▸ **Work order**
Transcribe the records word for word, beginning with the first line and ending with the line that contains "### 1 Starting point"; include nothing else.

■ ■ ■ ■ ■ ■ ■
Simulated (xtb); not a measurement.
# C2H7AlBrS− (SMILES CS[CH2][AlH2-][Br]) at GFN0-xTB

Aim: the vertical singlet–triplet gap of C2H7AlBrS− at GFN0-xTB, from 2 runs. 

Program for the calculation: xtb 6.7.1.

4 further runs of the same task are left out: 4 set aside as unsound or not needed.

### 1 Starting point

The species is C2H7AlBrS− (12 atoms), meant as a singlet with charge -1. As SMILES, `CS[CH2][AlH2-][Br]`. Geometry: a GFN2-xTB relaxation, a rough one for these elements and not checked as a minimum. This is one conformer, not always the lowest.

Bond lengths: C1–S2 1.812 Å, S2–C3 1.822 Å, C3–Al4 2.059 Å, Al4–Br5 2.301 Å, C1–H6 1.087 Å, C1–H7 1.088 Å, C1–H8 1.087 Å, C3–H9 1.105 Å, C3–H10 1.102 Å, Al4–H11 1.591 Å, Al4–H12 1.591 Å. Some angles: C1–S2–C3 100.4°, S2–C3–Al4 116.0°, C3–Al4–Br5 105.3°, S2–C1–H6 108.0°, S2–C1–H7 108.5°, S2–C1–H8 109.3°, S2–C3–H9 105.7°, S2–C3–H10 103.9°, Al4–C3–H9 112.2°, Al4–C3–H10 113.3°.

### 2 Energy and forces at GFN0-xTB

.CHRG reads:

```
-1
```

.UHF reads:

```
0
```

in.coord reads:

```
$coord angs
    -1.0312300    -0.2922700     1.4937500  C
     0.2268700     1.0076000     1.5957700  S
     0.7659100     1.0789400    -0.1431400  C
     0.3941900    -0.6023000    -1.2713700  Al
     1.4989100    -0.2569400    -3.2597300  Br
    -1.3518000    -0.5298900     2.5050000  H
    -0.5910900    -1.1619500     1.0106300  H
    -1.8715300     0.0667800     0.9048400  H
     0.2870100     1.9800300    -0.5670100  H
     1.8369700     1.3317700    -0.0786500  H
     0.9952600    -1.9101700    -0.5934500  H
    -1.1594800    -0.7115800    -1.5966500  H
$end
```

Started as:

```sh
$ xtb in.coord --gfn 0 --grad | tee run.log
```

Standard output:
■ ■ ■ ■ ■ ■ ■

▸ **Response**
Simulated (xtb); not a measurement.
# C2H7AlBrS− (SMILES CS[CH2][AlH2-][Br]) at GFN0-xTB

Aim: the vertical singlet–triplet gap of C2H7AlBrS− at GFN0-xTB, from 2 runs. 

Program for the calculation: xtb 6.7.1.

4 further runs of the same task are left out: 4 set aside as unsound or not needed.

### 1 Starting point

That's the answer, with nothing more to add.